### ACTIVITY
Below are some records; return each one exactly.

### MATERIAL PROVIDED
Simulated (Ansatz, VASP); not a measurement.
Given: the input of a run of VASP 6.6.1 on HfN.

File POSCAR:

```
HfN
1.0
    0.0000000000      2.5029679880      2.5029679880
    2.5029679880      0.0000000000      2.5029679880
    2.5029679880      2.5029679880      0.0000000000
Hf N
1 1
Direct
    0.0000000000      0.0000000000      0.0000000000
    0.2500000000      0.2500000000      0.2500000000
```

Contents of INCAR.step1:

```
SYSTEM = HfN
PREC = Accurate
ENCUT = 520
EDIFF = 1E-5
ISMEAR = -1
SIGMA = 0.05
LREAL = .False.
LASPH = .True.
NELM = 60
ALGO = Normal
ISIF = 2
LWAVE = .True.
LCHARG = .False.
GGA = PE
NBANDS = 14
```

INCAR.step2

### TASK SOLUTION
Simulated (Ansatz, VASP); not a measurement.
Given: the input of a run of VASP 6.6.1 on HfN.

File POSCAR:

```
HfN
1.0
    0.0000000000      2.5029679880      2.5029679880
    2.5029679880      0.0000000000      2.5029679880
    2.5029679880      2.5029679880      0.0000000000
Hf N
1 1
Direct
    0.0000000000      0.0000000000      0.0000000000
    0.2500000000      0.2500000000      0.2500000000
```

Contents of INCAR.step1:

```
SYSTEM = HfN
PREC = Accurate
ENCUT = 520
EDIFF = 1E-5
ISMEAR = -1
SIGMA = 0.05
LREAL = .False.
LASPH = .True.
NELM = 60
ALGO = Normal
ISIF = 2
LWAVE = .True.
LCHARG = .False.
GGA = PE
NBANDS = 14
```

INCAR.step2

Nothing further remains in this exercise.